-- Information given --
________________

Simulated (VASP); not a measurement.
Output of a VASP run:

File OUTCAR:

________________

-- Work item --
Reproduce all of the material above without alteration.

-- Expected answer --
Simulated (VASP); not a measurement.
Output of a VASP run:

File OUTCAR:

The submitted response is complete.